■ **Task item**
Which lines of the entries below run from the one holding "Calculated with Ansatz" to the one holding "The starting structure, seen", inclusive? Set down exactly those lines and no others.

■ **Given entries**
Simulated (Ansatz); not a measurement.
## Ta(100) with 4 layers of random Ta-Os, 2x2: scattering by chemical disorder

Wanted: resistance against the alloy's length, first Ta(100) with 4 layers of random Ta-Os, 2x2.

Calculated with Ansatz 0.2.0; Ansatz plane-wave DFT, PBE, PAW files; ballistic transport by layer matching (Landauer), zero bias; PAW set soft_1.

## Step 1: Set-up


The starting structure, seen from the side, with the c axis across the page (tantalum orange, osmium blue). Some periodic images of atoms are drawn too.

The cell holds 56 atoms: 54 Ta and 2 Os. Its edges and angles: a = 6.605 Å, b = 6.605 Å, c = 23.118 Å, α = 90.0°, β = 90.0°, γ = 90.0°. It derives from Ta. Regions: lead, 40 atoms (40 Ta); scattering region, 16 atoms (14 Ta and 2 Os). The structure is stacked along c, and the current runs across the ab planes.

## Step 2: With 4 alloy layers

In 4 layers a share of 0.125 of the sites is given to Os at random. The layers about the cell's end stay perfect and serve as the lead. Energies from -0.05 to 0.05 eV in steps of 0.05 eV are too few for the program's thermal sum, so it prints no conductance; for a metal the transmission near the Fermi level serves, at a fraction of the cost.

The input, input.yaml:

■ **Written reply**
Calculated with Ansatz 0.2.0; Ansatz plane-wave DFT, PBE, PAW files; ballistic transport by layer matching (Landauer), zero bias; PAW set soft_1.

## Step 1: Set-up


The starting structure, seen from the side, with the c axis across the page (tantalum orange, osmium blue). Some periodic images of atoms are drawn too.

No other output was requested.